(Work order)
Return, in their exact form, the lines that lie between the start of the data below and the line containing "Question: The first", with both ends included.

(Material supplied)
•••••

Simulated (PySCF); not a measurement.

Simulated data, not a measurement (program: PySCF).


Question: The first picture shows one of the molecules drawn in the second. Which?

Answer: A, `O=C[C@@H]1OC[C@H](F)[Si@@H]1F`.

•••••

(Task solution)
Simulated (PySCF); not a measurement.

Simulated data, not a measurement (program: PySCF).


Question: The first picture shows one of the molecules drawn in the second. Which?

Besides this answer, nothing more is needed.